:: Material shown

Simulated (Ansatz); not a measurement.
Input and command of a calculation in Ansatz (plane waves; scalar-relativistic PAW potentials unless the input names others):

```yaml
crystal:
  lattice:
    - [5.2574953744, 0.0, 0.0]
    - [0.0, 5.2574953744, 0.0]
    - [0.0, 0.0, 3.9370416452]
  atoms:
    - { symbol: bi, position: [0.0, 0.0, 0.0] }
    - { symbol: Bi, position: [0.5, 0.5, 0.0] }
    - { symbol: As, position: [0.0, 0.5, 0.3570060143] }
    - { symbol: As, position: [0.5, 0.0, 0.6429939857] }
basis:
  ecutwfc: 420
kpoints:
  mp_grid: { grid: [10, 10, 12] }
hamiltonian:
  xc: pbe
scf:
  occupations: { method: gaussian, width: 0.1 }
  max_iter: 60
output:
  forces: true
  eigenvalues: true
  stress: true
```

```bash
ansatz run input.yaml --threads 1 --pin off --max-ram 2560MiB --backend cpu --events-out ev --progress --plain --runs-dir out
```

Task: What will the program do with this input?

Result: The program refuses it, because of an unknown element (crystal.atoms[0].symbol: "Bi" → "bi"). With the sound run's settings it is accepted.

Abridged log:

::::

Work task
Only an exact copy of the listing above, from its first line up to and including the line with "Result: The program", counts as the answer.

Answer area
Simulated (Ansatz); not a measurement.
Input and command of a calculation in Ansatz (plane waves; scalar-relativistic PAW potentials unless the input names others):

```yaml
crystal:
  lattice:
    - [5.2574953744, 0.0, 0.0]
    - [0.0, 5.2574953744, 0.0]
    - [0.0, 0.0, 3.9370416452]
  atoms:
    - { symbol: bi, position: [0.0, 0.0, 0.0] }
    - { symbol: Bi, position: [0.5, 0.5, 0.0] }
    - { symbol: As, position: [0.0, 0.5, 0.3570060143] }
    - { symbol: As, position: [0.5, 0.0, 0.6429939857] }
basis:
  ecutwfc: 420
kpoints:
  mp_grid: { grid: [10, 10, 12] }
hamiltonian:
  xc: pbe
scf:
  occupations: { method: gaussian, width: 0.1 }
  max_iter: 60
output:
  forces: true
  eigenvalues: true
  stress: true
```

```bash
ansatz run input.yaml --threads 1 --pin off --max-ram 2560MiB --backend cpu --events-out ev --progress --plain --runs-dir out
```

Task: What will the program do with this input?

Result: The program refuses it, because of an unknown element (crystal.atoms[0].symbol: "Bi" → "bi"). With the sound run's settings it is accepted.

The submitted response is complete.